Assigned task
Set down, exactly as written, every line from the top of the records below to the line containing "One way to write", both ends included, and no others.

☆ ☆ ☆ ☆ ☆ ☆ ☆
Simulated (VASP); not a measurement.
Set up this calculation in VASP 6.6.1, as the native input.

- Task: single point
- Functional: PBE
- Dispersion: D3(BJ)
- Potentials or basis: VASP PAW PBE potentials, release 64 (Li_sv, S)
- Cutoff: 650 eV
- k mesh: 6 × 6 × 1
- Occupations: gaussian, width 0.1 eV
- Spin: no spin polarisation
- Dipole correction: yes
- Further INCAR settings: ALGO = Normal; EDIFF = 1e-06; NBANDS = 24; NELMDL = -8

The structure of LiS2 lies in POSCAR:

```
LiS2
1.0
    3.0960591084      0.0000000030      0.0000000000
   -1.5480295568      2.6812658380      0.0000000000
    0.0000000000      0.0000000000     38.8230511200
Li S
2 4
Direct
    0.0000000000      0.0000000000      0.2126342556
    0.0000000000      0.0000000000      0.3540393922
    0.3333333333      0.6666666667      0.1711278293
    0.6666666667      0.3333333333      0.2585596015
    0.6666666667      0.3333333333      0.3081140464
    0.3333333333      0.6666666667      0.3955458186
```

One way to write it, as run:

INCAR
☆ ☆ ☆ ☆ ☆ ☆ ☆

Your solution
Simulated (VASP); not a measurement.
Set up this calculation in VASP 6.6.1, as the native input.

- Task: single point
- Functional: PBE
- Dispersion: D3(BJ)
- Potentials or basis: VASP PAW PBE potentials, release 64 (Li_sv, S)
- Cutoff: 650 eV
- k mesh: 6 × 6 × 1
- Occupations: gaussian, width 0.1 eV
- Spin: no spin polarisation
- Dipole correction: yes
- Further INCAR settings: ALGO = Normal; EDIFF = 1e-06; NBANDS = 24; NELMDL = -8

The structure of LiS2 lies in POSCAR:

```
LiS2
1.0
    3.0960591084      0.0000000030      0.0000000000
   -1.5480295568      2.6812658380      0.0000000000
    0.0000000000      0.0000000000     38.8230511200
Li S
2 4
Direct
    0.0000000000      0.0000000000      0.2126342556
    0.0000000000      0.0000000000      0.3540393922
    0.3333333333      0.6666666667      0.1711278293
    0.6666666667      0.3333333333      0.2585596015
    0.6666666667      0.3333333333      0.3081140464
    0.3333333333      0.6666666667      0.3955458186
```

One way to write it, as run:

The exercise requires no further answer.